Assignment: Nothing should be output except the lines from the top of the material below through the line that contains "Charged states carry", each exactly as written.

-- Extracted material follows --

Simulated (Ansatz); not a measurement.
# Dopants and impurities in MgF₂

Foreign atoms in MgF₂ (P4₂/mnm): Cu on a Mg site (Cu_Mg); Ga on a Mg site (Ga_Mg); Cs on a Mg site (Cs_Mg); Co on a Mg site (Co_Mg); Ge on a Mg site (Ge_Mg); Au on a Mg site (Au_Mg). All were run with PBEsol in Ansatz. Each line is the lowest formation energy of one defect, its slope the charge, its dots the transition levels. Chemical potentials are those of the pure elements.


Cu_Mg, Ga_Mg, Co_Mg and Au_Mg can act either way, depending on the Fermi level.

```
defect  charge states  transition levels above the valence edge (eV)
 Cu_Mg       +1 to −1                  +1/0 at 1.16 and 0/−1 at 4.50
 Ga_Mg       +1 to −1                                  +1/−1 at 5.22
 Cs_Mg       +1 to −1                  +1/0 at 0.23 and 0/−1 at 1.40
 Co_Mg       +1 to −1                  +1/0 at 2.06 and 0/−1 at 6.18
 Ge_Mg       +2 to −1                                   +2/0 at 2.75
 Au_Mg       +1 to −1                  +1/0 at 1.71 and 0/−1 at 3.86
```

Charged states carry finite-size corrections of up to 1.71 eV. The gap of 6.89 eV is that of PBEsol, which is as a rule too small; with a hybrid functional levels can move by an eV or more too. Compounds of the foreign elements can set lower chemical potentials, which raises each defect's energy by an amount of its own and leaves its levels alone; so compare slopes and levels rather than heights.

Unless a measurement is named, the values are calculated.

-- Extracted material concluded --

Answer area:
Simulated (Ansatz); not a measurement.
# Dopants and impurities in MgF₂

Foreign atoms in MgF₂ (P4₂/mnm): Cu on a Mg site (Cu_Mg); Ga on a Mg site (Ga_Mg); Cs on a Mg site (Cs_Mg); Co on a Mg site (Co_Mg); Ge on a Mg site (Ge_Mg); Au on a Mg site (Au_Mg). All were run with PBEsol in Ansatz. Each line is the lowest formation energy of one defect, its slope the charge, its dots the transition levels. Chemical potentials are those of the pure elements.


Cu_Mg, Ga_Mg, Co_Mg and Au_Mg can act either way, depending on the Fermi level.

```
defect  charge states  transition levels above the valence edge (eV)
 Cu_Mg       +1 to −1                  +1/0 at 1.16 and 0/−1 at 4.50
 Ga_Mg       +1 to −1                                  +1/−1 at 5.22
 Cs_Mg       +1 to −1                  +1/0 at 0.23 and 0/−1 at 1.40
 Co_Mg       +1 to −1                  +1/0 at 2.06 and 0/−1 at 6.18
 Ge_Mg       +2 to −1                                   +2/0 at 2.75
 Au_Mg       +1 to −1                  +1/0 at 1.71 and 0/−1 at 3.86
```

Charged states carry finite-size corrections of up to 1.71 eV. The gap of 6.89 eV is that of PBEsol, which is as a rule too small; with a hybrid functional levels can move by an eV or more too. Compounds of the foreign elements can set lower chemical potentials, which raises each defect's energy by an amount of its own and leaves its levels alone; so compare slopes and levels rather than heights.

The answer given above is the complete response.